Task item: Print out every line of the listing below without alteration.

Data listing:
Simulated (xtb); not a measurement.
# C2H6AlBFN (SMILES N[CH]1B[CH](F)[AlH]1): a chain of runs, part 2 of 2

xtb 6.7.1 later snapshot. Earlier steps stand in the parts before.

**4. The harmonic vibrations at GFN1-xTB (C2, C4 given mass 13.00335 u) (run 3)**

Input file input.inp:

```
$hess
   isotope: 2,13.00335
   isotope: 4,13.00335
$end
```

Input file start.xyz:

Exercise response:
Simulated (xtb); not a measurement.
# C2H6AlBFN (SMILES N[CH]1B[CH](F)[AlH]1): a chain of runs, part 2 of 2

xtb 6.7.1 later snapshot. Earlier steps stand in the parts before.

**4. The harmonic vibrations at GFN1-xTB (C2, C4 given mass 13.00335 u) (run 3)**

Input file input.inp:

```
$hess
   isotope: 2,13.00335
   isotope: 4,13.00335
$end
```

Input file start.xyz:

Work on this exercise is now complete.